**WORK ORDER**: Each record needs to be transcribed exactly.

*** INFORMATION ***
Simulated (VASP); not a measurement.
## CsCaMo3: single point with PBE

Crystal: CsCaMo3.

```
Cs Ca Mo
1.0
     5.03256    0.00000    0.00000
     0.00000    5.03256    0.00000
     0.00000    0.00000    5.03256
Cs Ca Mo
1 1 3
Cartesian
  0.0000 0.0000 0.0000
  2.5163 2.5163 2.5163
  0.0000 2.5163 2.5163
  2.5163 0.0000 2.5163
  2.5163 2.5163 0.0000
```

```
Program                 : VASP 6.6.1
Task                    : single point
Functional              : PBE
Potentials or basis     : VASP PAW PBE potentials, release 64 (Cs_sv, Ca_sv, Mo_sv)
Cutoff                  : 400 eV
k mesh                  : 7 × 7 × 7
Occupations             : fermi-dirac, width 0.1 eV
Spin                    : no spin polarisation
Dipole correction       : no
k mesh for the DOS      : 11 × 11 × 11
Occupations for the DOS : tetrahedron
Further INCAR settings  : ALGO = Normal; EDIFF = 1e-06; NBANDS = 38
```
*** End of INFORMATION ***

**EXERCISE RESULT**:
Simulated (VASP); not a measurement.
## CsCaMo3: single point with PBE

Crystal: CsCaMo3.

```
Cs Ca Mo
1.0
     5.03256    0.00000    0.00000
     0.00000    5.03256    0.00000
     0.00000    0.00000    5.03256
Cs Ca Mo
1 1 3
Cartesian
  0.0000 0.0000 0.0000
  2.5163 2.5163 2.5163
  0.0000 2.5163 2.5163
  2.5163 0.0000 2.5163
  2.5163 2.5163 0.0000
```

```
Program                 : VASP 6.6.1
Task                    : single point
Functional              : PBE
Potentials or basis     : VASP PAW PBE potentials, release 64 (Cs_sv, Ca_sv, Mo_sv)
Cutoff                  : 400 eV
k mesh                  : 7 × 7 × 7
Occupations             : fermi-dirac, width 0.1 eV
Spin                    : no spin polarisation
Dipole correction       : no
k mesh for the DOS      : 11 × 11 × 11
Occupations for the DOS : tetrahedron
Further INCAR settings  : ALGO = Normal; EDIFF = 1e-06; NBANDS = 38
```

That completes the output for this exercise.